= Provided information =
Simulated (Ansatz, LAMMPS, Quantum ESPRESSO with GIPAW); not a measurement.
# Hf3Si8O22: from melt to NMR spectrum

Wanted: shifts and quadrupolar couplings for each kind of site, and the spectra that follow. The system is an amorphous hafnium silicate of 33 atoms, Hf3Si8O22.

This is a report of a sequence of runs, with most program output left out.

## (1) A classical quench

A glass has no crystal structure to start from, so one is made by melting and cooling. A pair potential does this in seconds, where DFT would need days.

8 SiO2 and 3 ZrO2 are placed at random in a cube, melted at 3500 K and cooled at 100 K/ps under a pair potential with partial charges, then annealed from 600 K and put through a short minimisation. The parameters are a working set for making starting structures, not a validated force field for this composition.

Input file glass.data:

= Work request =
Exactly the lines running from the top of the records to the line that contains "8 SiO2 and 3", inclusive, must be set down, and nothing more.

= Reply =
Simulated (Ansatz, LAMMPS, Quantum ESPRESSO with GIPAW); not a measurement.
# Hf3Si8O22: from melt to NMR spectrum

Wanted: shifts and quadrupolar couplings for each kind of site, and the spectra that follow. The system is an amorphous hafnium silicate of 33 atoms, Hf3Si8O22.

This is a report of a sequence of runs, with most program output left out.

## (1) A classical quench

A glass has no crystal structure to start from, so one is made by melting and cooling. A pair potential does this in seconds, where DFT would need days.

8 SiO2 and 3 ZrO2 are placed at random in a cube, melted at 3500 K and cooled at 100 K/ps under a pair potential with partial charges, then annealed from 600 K and put through a short minimisation. The parameters are a working set for making starting structures, not a validated force field for this composition.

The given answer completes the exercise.